Given data>
▶

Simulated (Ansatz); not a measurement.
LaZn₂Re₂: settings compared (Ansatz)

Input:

◀

Assignment> Each of the entries above should be written out again exactly.

Answer section>
Simulated (Ansatz); not a measurement.
LaZn₂Re₂: settings compared (Ansatz)

Input:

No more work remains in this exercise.